*GIVEN RECORDS*.
»»
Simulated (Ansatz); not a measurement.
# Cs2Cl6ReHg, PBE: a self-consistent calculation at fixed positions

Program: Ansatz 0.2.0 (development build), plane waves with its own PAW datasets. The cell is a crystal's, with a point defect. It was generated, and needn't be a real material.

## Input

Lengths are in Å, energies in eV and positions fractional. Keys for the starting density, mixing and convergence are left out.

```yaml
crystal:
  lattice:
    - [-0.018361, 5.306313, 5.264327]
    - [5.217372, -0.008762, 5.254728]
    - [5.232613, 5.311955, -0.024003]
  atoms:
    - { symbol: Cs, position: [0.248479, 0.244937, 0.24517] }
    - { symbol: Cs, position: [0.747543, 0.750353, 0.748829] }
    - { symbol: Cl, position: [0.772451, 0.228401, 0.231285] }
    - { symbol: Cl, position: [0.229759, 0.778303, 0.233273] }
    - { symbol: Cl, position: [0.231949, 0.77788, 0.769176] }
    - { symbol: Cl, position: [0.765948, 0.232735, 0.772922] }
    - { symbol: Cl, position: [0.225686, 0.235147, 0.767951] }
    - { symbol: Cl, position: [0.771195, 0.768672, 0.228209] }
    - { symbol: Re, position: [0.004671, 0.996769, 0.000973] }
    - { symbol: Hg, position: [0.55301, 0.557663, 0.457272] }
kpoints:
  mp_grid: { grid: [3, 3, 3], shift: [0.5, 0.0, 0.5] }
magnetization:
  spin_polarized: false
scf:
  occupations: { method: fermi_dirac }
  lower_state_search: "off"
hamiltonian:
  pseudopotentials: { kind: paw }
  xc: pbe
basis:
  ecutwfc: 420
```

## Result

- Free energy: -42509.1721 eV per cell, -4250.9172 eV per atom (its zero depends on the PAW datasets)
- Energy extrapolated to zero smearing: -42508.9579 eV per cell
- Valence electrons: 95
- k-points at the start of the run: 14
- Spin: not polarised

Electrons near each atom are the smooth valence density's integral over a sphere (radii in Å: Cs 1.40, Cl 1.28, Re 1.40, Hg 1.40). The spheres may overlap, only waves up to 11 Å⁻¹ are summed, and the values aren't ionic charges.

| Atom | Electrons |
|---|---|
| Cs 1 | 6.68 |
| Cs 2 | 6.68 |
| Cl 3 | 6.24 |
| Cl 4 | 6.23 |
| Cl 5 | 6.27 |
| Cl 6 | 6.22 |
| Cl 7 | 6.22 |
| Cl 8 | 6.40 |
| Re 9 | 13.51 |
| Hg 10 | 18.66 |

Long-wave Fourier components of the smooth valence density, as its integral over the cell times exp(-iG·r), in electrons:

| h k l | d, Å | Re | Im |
««

*WORK INSTRUCTION*. Repeat, character for character, the lines of the material above from the line with "Cl 6 | 6.22 |" through the line with "Long-wave Fourier components".

*EXERCISE OUTPUT*.
| Cl 6 | 6.22 |
| Cl 7 | 6.22 |
| Cl 8 | 6.40 |
| Re 9 | 13.51 |
| Hg 10 | 18.66 |

Long-wave Fourier components of the smooth valence density, as its integral over the cell times exp(-iG·r), in electrons:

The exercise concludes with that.